**Work instruction:**
When the line with "The relaxations keep" appears below, start repeating lines exactly, and keep going through the line with "Q: What does"; add nothing outside that span.

•••••

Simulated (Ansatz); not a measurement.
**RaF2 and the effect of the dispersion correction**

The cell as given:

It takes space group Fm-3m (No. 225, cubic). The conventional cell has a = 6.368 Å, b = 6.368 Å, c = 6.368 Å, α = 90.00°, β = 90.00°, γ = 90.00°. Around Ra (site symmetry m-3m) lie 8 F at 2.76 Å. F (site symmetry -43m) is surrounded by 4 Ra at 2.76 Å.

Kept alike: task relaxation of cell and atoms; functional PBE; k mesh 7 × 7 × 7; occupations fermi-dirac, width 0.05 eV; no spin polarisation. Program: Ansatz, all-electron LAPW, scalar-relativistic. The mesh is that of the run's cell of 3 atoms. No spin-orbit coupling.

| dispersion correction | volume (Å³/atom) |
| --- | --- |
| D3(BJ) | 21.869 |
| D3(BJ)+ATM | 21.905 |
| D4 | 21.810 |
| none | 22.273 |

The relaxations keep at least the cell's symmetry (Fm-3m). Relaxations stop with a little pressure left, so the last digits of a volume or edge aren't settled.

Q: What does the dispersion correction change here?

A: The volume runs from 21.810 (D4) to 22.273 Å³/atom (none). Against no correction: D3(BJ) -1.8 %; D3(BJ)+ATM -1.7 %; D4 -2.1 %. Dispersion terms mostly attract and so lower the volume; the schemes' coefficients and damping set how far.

•••••

**Response area:**
The relaxations keep at least the cell's symmetry (Fm-3m). Relaxations stop with a little pressure left, so the last digits of a volume or edge aren't settled.

Q: What does the dispersion correction change here?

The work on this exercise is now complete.